### WORK ITEM:
Give again the entries below exactly, beginning at the first line and ending at the line with "Program: SIESTA 5.4.2".

* * * * * * * * *

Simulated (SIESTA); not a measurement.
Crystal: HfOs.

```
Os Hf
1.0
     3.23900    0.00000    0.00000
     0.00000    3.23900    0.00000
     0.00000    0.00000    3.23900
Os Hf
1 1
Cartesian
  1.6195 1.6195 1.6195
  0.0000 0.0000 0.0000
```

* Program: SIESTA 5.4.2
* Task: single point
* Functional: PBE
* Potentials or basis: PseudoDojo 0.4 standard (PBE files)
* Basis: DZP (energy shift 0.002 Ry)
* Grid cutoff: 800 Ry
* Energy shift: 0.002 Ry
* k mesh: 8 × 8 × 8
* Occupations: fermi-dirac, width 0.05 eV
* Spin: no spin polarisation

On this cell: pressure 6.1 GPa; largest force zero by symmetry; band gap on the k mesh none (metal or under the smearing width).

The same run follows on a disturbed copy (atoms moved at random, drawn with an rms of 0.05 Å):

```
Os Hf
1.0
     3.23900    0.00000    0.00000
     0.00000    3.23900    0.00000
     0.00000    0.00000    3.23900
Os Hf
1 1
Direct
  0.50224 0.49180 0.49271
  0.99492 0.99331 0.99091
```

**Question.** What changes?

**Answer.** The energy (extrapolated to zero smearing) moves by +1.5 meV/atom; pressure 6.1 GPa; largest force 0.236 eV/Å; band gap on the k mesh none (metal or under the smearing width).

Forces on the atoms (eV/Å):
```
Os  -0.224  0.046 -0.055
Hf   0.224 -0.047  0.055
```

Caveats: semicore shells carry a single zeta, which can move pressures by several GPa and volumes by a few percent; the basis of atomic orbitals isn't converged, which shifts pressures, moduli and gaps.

* * * * * * * * *

### TASK OUTPUT:
Simulated (SIESTA); not a measurement.
Crystal: HfOs.

```
Os Hf
1.0
     3.23900    0.00000    0.00000
     0.00000    3.23900    0.00000
     0.00000    0.00000    3.23900
Os Hf
1 1
Cartesian
  1.6195 1.6195 1.6195
  0.0000 0.0000 0.0000
```

* Program: SIESTA 5.4.2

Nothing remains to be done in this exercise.